- _TASK ITEM_:
From the records below, output exactly the lines running from the line containing "33.66 | 47.8 |" through the line containing "The functional is", and no others.

SUPPLIED ENTRIES Block Start

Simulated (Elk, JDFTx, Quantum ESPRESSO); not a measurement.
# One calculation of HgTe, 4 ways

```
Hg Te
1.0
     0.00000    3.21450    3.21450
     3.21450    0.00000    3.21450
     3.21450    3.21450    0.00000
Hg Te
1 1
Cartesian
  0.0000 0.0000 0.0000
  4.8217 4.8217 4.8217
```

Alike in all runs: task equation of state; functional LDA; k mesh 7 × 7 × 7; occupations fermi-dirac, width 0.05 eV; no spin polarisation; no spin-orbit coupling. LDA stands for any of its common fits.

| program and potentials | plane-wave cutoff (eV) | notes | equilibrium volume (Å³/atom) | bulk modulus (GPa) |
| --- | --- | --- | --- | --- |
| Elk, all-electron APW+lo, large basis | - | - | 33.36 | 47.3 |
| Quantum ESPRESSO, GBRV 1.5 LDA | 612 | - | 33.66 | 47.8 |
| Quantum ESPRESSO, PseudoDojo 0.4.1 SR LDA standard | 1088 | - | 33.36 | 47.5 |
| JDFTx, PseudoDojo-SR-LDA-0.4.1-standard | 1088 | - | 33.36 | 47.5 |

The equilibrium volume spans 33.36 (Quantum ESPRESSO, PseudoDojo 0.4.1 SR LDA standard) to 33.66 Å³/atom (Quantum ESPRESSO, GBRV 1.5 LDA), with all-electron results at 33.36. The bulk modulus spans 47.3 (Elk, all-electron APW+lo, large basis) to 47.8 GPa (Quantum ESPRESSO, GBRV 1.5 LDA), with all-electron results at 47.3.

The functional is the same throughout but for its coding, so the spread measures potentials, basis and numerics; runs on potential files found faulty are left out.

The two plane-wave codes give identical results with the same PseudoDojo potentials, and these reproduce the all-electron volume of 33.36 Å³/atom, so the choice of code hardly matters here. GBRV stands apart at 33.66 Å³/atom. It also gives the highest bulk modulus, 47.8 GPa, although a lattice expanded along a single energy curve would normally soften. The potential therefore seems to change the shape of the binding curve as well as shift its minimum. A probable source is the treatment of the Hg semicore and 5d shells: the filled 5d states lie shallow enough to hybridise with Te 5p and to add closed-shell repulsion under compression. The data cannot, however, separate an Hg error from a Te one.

SUPPLIED ENTRIES Block End

- _WRITTEN ANSWER_:
| Quantum ESPRESSO, GBRV 1.5 LDA | 612 | - | 33.66 | 47.8 |
| Quantum ESPRESSO, PseudoDojo 0.4.1 SR LDA standard | 1088 | - | 33.36 | 47.5 |
| JDFTx, PseudoDojo-SR-LDA-0.4.1-standard | 1088 | - | 33.36 | 47.5 |

The equilibrium volume spans 33.36 (Quantum ESPRESSO, PseudoDojo 0.4.1 SR LDA standard) to 33.66 Å³/atom (Quantum ESPRESSO, GBRV 1.5 LDA), with all-electron results at 33.36. The bulk modulus spans 47.3 (Elk, all-electron APW+lo, large basis) to 47.8 GPa (Quantum ESPRESSO, GBRV 1.5 LDA), with all-electron results at 47.3.

The functional is the same throughout but for its coding, so the spread measures potentials, basis and numerics; runs on potential files found faulty are left out.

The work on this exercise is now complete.